====== DATA LISTING
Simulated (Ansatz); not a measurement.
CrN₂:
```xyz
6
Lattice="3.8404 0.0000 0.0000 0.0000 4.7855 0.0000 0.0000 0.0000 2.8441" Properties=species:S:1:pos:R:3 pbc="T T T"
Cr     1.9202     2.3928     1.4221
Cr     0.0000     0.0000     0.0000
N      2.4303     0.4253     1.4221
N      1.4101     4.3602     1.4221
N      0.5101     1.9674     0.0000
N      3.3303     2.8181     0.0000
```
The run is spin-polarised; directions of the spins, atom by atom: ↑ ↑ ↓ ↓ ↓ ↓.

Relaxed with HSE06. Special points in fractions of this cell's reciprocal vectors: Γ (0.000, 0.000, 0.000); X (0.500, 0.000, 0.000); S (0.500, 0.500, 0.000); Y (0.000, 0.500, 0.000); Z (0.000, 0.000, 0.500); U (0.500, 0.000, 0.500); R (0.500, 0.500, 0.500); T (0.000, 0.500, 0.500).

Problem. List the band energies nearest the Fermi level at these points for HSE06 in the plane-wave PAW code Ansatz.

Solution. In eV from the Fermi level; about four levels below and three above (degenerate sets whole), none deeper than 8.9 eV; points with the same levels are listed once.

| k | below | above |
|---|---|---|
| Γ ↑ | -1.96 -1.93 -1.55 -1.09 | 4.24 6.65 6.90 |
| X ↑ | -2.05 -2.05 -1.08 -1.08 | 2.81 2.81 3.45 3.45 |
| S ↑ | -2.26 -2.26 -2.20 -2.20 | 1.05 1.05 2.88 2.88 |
============

REQUIRED ACTION -> The reply should hold only the lines from the first line of the listing above through the line with "The run is spin-polarised;", each copied exactly.

TASK ANSWER ->
Simulated (Ansatz); not a measurement.
CrN₂:
```xyz
6
Lattice="3.8404 0.0000 0.0000 0.0000 4.7855 0.0000 0.0000 0.0000 2.8441" Properties=species:S:1:pos:R:3 pbc="T T T"
Cr     1.9202     2.3928     1.4221
Cr     0.0000     0.0000     0.0000
N      2.4303     0.4253     1.4221
N      1.4101     4.3602     1.4221
N      0.5101     1.9674     0.0000
N      3.3303     2.8181     0.0000
```
The run is spin-polarised; directions of the spins, atom by atom: ↑ ↑ ↓ ↓ ↓ ↓.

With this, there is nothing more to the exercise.